- **REQUIRED ACTION**
Could you repeat the records below exactly as written?

:: LISTED RECORDS ::

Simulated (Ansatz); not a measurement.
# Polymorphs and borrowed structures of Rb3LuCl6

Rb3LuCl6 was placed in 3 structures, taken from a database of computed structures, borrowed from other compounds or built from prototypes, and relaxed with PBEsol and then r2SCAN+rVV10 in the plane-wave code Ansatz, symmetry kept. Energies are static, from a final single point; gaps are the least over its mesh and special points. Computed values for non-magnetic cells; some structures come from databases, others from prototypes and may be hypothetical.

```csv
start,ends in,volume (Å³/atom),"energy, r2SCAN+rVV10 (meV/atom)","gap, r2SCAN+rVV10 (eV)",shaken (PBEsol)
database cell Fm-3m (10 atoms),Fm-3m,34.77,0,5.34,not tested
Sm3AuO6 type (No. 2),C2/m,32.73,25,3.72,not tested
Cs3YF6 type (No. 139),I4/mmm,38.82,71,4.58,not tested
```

:::

- **TASK ANSWER**
Simulated (Ansatz); not a measurement.
# Polymorphs and borrowed structures of Rb3LuCl6

Rb3LuCl6 was placed in 3 structures, taken from a database of computed structures, borrowed from other compounds or built from prototypes, and relaxed with PBEsol and then r2SCAN+rVV10 in the plane-wave code Ansatz, symmetry kept. Energies are static, from a final single point; gaps are the least over its mesh and special points. Computed values for non-magnetic cells; some structures come from databases, others from prototypes and may be hypothetical.

```csv
start,ends in,volume (Å³/atom),"energy, r2SCAN+rVV10 (meV/atom)","gap, r2SCAN+rVV10 (eV)",shaken (PBEsol)
database cell Fm-3m (10 atoms),Fm-3m,34.77,0,5.34,not tested
Sm3AuO6 type (No. 2),C2/m,32.73,25,3.72,not tested
Cs3YF6 type (No. 139),I4/mmm,38.82,71,4.58,not tested
```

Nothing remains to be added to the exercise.